[[ Provided records, beginning ]]
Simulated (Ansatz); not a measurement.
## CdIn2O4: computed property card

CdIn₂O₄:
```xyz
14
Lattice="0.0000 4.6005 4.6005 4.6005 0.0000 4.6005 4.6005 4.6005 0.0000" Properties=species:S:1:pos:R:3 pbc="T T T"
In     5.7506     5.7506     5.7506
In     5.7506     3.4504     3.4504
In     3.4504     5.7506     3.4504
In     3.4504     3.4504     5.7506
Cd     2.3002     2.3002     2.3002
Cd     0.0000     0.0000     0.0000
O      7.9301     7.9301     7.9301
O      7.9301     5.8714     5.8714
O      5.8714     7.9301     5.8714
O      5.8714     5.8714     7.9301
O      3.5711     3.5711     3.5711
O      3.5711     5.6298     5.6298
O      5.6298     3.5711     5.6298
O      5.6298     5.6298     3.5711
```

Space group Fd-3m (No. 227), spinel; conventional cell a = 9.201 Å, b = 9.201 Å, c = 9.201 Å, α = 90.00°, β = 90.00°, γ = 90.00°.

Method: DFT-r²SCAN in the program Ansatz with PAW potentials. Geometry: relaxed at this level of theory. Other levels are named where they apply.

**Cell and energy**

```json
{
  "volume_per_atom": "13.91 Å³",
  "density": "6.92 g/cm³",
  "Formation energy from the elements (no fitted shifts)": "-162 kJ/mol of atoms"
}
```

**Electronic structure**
[[ Provided records, end ]]

The required output is all of the material, word for word.

◆ Answer space:
Simulated (Ansatz); not a measurement.
## CdIn2O4: computed property card

CdIn₂O₄:
```xyz
14
Lattice="0.0000 4.6005 4.6005 4.6005 0.0000 4.6005 4.6005 4.6005 0.0000" Properties=species:S:1:pos:R:3 pbc="T T T"
In     5.7506     5.7506     5.7506
In     5.7506     3.4504     3.4504
In     3.4504     5.7506     3.4504
In     3.4504     3.4504     5.7506
Cd     2.3002     2.3002     2.3002
Cd     0.0000     0.0000     0.0000
O      7.9301     7.9301     7.9301
O      7.9301     5.8714     5.8714
O      5.8714     7.9301     5.8714
O      5.8714     5.8714     7.9301
O      3.5711     3.5711     3.5711
O      3.5711     5.6298     5.6298
O      5.6298     3.5711     5.6298
O      5.6298     5.6298     3.5711
```

Space group Fd-3m (No. 227), spinel; conventional cell a = 9.201 Å, b = 9.201 Å, c = 9.201 Å, α = 90.00°, β = 90.00°, γ = 90.00°.

Method: DFT-r²SCAN in the program Ansatz with PAW potentials. Geometry: relaxed at this level of theory. Other levels are named where they apply.

**Cell and energy**

```json
{
  "volume_per_atom": "13.91 Å³",
  "density": "6.92 g/cm³",
  "Formation energy from the elements (no fitted shifts)": "-162 kJ/mol of atoms"
}
```

**Electronic structure**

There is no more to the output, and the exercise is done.